* * * * * * *

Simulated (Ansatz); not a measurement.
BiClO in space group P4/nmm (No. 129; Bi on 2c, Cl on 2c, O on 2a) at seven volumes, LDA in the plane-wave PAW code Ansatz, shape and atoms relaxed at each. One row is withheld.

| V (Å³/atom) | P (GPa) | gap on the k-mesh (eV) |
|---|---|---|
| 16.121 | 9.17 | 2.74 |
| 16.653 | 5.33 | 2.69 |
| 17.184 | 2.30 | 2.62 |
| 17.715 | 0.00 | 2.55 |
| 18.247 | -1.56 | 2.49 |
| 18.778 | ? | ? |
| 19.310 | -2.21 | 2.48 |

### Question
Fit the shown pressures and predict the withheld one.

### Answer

* * * * * * *

:: Work item ::
Look at the material above and copy, word for word, its lines from the first through the one containing "Fit the shown".

:: Task result ::
Simulated (Ansatz); not a measurement.
BiClO in space group P4/nmm (No. 129; Bi on 2c, Cl on 2c, O on 2a) at seven volumes, LDA in the plane-wave PAW code Ansatz, shape and atoms relaxed at each. One row is withheld.

| V (Å³/atom) | P (GPa) | gap on the k-mesh (eV) |
|---|---|---|
| 16.121 | 9.17 | 2.74 |
| 16.653 | 5.33 | 2.69 |
| 17.184 | 2.30 | 2.62 |
| 17.715 | 0.00 | 2.55 |
| 18.247 | -1.56 | 2.49 |
| 18.778 | ? | ? |
| 19.310 | -2.21 | 2.48 |

### Question
Fit the shown pressures and predict the withheld one.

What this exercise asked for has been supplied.